• [ACTION ITEM] Retype each line of the listing below, from the first through the one holding "# O6Ba2MoMn, PBE", with no other lines.

• [STUDY MATERIAL]
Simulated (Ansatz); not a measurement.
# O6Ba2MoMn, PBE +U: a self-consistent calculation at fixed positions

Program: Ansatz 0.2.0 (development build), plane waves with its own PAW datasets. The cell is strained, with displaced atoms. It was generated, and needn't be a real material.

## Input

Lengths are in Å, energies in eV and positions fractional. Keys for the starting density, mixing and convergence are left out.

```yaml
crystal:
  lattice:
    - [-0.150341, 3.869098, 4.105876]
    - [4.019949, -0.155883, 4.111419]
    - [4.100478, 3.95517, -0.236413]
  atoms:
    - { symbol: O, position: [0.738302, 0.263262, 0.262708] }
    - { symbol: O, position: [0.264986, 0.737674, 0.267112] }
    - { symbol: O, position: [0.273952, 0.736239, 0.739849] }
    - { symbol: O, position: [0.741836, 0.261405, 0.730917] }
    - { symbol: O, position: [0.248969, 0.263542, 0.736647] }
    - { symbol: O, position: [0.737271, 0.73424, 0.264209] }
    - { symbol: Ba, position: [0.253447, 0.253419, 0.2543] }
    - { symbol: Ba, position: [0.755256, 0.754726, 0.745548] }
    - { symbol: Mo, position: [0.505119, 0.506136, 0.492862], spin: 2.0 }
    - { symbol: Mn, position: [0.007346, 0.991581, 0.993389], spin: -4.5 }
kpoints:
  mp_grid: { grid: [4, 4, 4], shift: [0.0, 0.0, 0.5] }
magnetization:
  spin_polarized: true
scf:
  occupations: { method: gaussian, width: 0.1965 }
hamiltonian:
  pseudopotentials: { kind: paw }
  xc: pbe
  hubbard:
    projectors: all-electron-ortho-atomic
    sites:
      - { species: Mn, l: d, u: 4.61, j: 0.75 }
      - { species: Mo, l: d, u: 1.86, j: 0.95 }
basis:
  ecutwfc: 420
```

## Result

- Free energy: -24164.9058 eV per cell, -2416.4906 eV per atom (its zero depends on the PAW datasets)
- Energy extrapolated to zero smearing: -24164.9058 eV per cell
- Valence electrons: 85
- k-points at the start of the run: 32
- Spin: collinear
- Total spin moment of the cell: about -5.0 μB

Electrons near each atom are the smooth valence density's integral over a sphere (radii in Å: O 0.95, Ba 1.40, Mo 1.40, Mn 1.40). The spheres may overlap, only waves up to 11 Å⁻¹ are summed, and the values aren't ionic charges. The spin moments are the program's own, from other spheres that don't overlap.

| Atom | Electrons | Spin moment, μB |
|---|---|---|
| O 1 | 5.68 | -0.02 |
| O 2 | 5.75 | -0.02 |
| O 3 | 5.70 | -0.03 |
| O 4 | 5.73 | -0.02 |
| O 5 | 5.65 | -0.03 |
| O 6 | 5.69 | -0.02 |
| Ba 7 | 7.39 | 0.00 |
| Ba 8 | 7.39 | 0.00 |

• [RESPONSE BOX]
Simulated (Ansatz); not a measurement.
# O6Ba2MoMn, PBE +U: a self-consistent calculation at fixed positions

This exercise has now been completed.